* [Work task]:
Please repeat only the stretch of records running from the first line through the line that contains "0.8000 | -0.406 |".

-------------------------

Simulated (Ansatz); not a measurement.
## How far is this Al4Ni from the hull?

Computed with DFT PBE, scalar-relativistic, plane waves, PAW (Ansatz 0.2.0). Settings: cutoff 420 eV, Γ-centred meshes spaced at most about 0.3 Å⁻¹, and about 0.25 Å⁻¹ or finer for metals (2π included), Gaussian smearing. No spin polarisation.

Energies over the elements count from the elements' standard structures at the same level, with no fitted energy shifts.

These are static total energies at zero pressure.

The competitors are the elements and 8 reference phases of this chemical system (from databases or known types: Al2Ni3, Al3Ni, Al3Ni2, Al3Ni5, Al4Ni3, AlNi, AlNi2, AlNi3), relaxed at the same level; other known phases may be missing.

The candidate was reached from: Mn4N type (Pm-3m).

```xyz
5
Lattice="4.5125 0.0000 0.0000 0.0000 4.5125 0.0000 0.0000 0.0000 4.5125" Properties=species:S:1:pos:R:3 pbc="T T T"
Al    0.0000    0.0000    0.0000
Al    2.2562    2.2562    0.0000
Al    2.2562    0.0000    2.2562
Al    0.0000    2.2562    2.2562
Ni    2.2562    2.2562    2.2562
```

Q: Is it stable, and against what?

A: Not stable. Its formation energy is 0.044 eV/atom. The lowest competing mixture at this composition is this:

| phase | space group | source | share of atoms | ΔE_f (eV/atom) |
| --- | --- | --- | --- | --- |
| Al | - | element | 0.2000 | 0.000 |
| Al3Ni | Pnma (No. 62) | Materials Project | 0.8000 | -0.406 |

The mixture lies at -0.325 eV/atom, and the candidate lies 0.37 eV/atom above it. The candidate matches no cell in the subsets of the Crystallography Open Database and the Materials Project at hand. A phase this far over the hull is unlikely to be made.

-------------------------

* [Written response]:
Simulated (Ansatz); not a measurement.
## How far is this Al4Ni from the hull?

Computed with DFT PBE, scalar-relativistic, plane waves, PAW (Ansatz 0.2.0). Settings: cutoff 420 eV, Γ-centred meshes spaced at most about 0.3 Å⁻¹, and about 0.25 Å⁻¹ or finer for metals (2π included), Gaussian smearing. No spin polarisation.

Energies over the elements count from the elements' standard structures at the same level, with no fitted energy shifts.

These are static total energies at zero pressure.

The competitors are the elements and 8 reference phases of this chemical system (from databases or known types: Al2Ni3, Al3Ni, Al3Ni2, Al3Ni5, Al4Ni3, AlNi, AlNi2, AlNi3), relaxed at the same level; other known phases may be missing.

The candidate was reached from: Mn4N type (Pm-3m).

```xyz
5
Lattice="4.5125 0.0000 0.0000 0.0000 4.5125 0.0000 0.0000 0.0000 4.5125" Properties=species:S:1:pos:R:3 pbc="T T T"
Al    0.0000    0.0000    0.0000
Al    2.2562    2.2562    0.0000
Al    2.2562    0.0000    2.2562
Al    0.0000    2.2562    2.2562
Ni    2.2562    2.2562    2.2562
```

Q: Is it stable, and against what?

A: Not stable. Its formation energy is 0.044 eV/atom. The lowest competing mixture at this composition is this:

| phase | space group | source | share of atoms | ΔE_f (eV/atom) |
| --- | --- | --- | --- | --- |
| Al | - | element | 0.2000 | 0.000 |
| Al3Ni | Pnma (No. 62) | Materials Project | 0.8000 | -0.406 |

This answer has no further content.